-.-.-
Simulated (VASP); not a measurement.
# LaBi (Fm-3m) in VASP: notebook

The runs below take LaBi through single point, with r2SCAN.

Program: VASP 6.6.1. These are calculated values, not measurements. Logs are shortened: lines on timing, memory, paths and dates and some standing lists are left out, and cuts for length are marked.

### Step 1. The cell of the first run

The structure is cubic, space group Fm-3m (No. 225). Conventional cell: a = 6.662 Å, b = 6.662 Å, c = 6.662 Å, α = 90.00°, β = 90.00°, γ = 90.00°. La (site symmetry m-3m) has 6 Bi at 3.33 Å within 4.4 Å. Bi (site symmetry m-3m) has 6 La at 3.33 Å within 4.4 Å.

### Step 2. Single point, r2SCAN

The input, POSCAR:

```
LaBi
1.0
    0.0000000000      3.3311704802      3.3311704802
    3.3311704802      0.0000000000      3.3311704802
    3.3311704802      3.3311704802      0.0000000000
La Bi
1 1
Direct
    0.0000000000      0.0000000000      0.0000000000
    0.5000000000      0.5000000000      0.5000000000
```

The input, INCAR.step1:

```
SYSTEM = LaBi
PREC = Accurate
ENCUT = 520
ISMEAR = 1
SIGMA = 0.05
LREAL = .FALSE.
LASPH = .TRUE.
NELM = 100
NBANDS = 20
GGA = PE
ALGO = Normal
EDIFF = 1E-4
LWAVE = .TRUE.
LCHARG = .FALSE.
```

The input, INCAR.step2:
-.-.-

Work request:
Could you transcribe the entries exactly, from the first line through the line containing "Program: VASP 6.6.1.", and give nothing more?

Response area:
Simulated (VASP); not a measurement.
# LaBi (Fm-3m) in VASP: notebook

The runs below take LaBi through single point, with r2SCAN.

Program: VASP 6.6.1. These are calculated values, not measurements. Logs are shortened: lines on timing, memory, paths and dates and some standing lists are left out, and cuts for length are marked.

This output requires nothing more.